Beginning with the first line of the data below, extract each line up to and including the one containing "Input of a GPAW". Copy them exactly and add nothing.

□ □ □ □

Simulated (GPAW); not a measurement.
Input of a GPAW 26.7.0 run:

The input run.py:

□ □ □ □

**RESPONSE AREA:**
Simulated (GPAW); not a measurement.
Input of a GPAW 26.7.0 run:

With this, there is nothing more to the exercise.